> Activity
Write out, please, the lines from the beginning of the material to the line with "Aim: the barrier", including both ends and nothing else.

(Supplied data Opens)
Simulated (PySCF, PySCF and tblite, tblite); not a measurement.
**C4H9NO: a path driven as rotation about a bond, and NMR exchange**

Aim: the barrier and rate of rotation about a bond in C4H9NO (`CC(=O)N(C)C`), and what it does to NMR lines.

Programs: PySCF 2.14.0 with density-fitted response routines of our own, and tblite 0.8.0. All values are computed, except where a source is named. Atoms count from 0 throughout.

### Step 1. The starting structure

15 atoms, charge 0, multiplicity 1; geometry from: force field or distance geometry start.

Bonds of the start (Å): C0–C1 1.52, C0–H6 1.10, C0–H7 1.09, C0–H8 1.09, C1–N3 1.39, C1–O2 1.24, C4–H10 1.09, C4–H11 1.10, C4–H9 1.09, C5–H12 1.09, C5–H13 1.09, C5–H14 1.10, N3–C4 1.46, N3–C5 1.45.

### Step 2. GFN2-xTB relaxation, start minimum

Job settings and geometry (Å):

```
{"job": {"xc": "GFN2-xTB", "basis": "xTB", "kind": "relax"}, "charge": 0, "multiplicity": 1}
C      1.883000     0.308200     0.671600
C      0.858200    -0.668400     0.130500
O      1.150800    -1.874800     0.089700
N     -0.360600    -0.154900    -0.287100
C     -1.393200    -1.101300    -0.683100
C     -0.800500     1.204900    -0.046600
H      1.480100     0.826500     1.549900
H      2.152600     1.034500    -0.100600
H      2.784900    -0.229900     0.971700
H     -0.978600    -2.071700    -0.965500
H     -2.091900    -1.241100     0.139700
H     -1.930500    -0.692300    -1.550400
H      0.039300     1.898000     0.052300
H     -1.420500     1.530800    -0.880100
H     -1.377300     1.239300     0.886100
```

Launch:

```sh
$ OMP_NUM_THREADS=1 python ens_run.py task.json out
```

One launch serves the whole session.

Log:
(Supplied data Closes)

> Exercise solution
Simulated (PySCF, PySCF and tblite, tblite); not a measurement.
**C4H9NO: a path driven as rotation about a bond, and NMR exchange**

Aim: the barrier and rate of rotation about a bond in C4H9NO (`CC(=O)N(C)C`), and what it does to NMR lines.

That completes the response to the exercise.